> Brief
The lines from the start of the data through the line with "Figure 1. The" are to be returned verbatim; all later lines are to be omitted.

> Data listing
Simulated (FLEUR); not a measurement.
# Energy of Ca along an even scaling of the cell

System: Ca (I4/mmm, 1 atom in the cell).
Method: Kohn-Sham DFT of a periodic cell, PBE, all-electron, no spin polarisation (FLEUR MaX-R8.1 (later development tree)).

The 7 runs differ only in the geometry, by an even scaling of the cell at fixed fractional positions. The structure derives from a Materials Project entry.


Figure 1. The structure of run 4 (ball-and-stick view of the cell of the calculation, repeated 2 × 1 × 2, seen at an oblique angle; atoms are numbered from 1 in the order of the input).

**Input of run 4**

> Exercise result
Simulated (FLEUR); not a measurement.
# Energy of Ca along an even scaling of the cell

System: Ca (I4/mmm, 1 atom in the cell).
Method: Kohn-Sham DFT of a periodic cell, PBE, all-electron, no spin polarisation (FLEUR MaX-R8.1 (later development tree)).

The 7 runs differ only in the geometry, by an even scaling of the cell at fixed fractional positions. The structure derives from a Materials Project entry.


Figure 1. The structure of run 4 (ball-and-stick view of the cell of the calculation, repeated 2 × 1 × 2, seen at an oblique angle; atoms are numbered from 1 in the order of the input).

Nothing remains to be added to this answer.